▶ **STUDY MATERIAL**:
▬▬▬

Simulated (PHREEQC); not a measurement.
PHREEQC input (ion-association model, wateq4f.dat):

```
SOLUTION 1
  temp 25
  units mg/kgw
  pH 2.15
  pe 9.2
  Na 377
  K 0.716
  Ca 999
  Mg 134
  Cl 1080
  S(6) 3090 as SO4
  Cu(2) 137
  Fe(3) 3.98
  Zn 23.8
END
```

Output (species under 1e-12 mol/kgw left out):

▬▬▬

▶ **WORK ORDER**:
Type out the whole listing once more, exactly as written.

▶ **RESPONSE BOX**:
Simulated (PHREEQC); not a measurement.
PHREEQC input (ion-association model, wateq4f.dat):

```
SOLUTION 1
  temp 25
  units mg/kgw
  pH 2.15
  pe 9.2
  Na 377
  K 0.716
  Ca 999
  Mg 134
  Cl 1080
  S(6) 3090 as SO4
  Cu(2) 137
  Fe(3) 3.98
  Zn 23.8
END
```

Output (species under 1e-12 mol/kgw left out):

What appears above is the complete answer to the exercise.